From the records below, set down exactly the lines starting with the line that contains "One fixed geometry" and going on through the line that contains "The cell: 256". Nothing else is wanted.

### DATA
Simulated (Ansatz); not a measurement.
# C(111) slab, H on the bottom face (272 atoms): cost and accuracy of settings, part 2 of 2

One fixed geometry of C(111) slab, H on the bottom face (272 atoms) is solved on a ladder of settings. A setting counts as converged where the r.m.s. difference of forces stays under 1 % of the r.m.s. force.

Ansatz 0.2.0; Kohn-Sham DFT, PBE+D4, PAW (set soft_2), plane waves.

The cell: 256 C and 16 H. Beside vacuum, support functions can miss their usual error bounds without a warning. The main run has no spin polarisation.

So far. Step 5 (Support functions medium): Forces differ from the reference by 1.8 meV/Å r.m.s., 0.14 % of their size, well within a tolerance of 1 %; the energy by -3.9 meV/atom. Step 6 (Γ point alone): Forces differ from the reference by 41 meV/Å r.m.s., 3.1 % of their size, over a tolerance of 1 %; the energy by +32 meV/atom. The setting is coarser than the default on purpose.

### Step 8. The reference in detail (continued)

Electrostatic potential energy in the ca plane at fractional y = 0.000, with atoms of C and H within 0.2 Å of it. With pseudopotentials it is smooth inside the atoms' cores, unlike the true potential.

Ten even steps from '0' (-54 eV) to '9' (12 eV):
######

(EXERCISE RESPONSE):
One fixed geometry of C(111) slab, H on the bottom face (272 atoms) is solved on a ladder of settings. A setting counts as converged where the r.m.s. difference of forces stays under 1 % of the r.m.s. force.

Ansatz 0.2.0; Kohn-Sham DFT, PBE+D4, PAW (set soft_2), plane waves.

The cell: 256 C and 16 H. Beside vacuum, support functions can miss their usual error bounds without a warning. The main run has no spin polarisation.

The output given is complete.